DATASET RECORDS>
::::

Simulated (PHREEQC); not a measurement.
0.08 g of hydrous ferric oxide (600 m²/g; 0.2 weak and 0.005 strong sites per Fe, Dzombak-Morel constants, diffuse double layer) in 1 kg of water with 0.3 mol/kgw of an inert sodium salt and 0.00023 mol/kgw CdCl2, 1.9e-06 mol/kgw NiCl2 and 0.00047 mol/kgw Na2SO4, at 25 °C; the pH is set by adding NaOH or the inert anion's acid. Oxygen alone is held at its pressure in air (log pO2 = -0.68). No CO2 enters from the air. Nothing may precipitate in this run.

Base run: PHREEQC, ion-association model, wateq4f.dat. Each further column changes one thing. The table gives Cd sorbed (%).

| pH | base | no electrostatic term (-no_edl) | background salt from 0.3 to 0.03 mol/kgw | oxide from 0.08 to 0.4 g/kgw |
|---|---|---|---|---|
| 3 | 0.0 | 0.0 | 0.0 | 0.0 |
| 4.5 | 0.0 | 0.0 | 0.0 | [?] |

::::

WORK REQUEST>
Please copy exactly the lines from the first line of the records above through the line containing "0.0 | 0.0 | 0.0 | 0.0 |", including both, and nothing more.

WORKED SOLUTION>
Simulated (PHREEQC); not a measurement.
0.08 g of hydrous ferric oxide (600 m²/g; 0.2 weak and 0.005 strong sites per Fe, Dzombak-Morel constants, diffuse double layer) in 1 kg of water with 0.3 mol/kgw of an inert sodium salt and 0.00023 mol/kgw CdCl2, 1.9e-06 mol/kgw NiCl2 and 0.00047 mol/kgw Na2SO4, at 25 °C; the pH is set by adding NaOH or the inert anion's acid. Oxygen alone is held at its pressure in air (log pO2 = -0.68). No CO2 enters from the air. Nothing may precipitate in this run.

Base run: PHREEQC, ion-association model, wateq4f.dat. Each further column changes one thing. The table gives Cd sorbed (%).

| pH | base | no electrostatic term (-no_edl) | background salt from 0.3 to 0.03 mol/kgw | oxide from 0.08 to 0.4 g/kgw |
|---|---|---|---|---|
| 3 | 0.0 | 0.0 | 0.0 | 0.0 |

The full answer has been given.